-- Activity --
Nothing in the entries may be dropped: restate them word for word.

==*==
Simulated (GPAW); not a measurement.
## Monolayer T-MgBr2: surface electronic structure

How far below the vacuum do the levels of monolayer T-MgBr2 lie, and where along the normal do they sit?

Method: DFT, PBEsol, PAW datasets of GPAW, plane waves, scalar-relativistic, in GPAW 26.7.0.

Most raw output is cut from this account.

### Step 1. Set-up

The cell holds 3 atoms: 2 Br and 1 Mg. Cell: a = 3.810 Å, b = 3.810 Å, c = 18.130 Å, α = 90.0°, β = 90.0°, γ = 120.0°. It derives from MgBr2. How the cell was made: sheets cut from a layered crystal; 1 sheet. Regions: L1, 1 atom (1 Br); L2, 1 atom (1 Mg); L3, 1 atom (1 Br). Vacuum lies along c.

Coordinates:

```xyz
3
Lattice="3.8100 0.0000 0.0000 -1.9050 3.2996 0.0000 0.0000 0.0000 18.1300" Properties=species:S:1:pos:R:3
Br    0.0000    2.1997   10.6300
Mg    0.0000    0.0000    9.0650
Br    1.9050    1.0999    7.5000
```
==*==

-- Response area --
Simulated (GPAW); not a measurement.
## Monolayer T-MgBr2: surface electronic structure

How far below the vacuum do the levels of monolayer T-MgBr2 lie, and where along the normal do they sit?

Method: DFT, PBEsol, PAW datasets of GPAW, plane waves, scalar-relativistic, in GPAW 26.7.0.

Most raw output is cut from this account.

### Step 1. Set-up

The cell holds 3 atoms: 2 Br and 1 Mg. Cell: a = 3.810 Å, b = 3.810 Å, c = 18.130 Å, α = 90.0°, β = 90.0°, γ = 120.0°. It derives from MgBr2. How the cell was made: sheets cut from a layered crystal; 1 sheet. Regions: L1, 1 atom (1 Br); L2, 1 atom (1 Mg); L3, 1 atom (1 Br). Vacuum lies along c.

Coordinates:

```xyz
3
Lattice="3.8100 0.0000 0.0000 -1.9050 3.2996 0.0000 0.0000 0.0000 18.1300" Properties=species:S:1:pos:R:3
Br    0.0000    2.1997   10.6300
Mg    0.0000    0.0000    9.0650
Br    1.9050    1.0999    7.5000
```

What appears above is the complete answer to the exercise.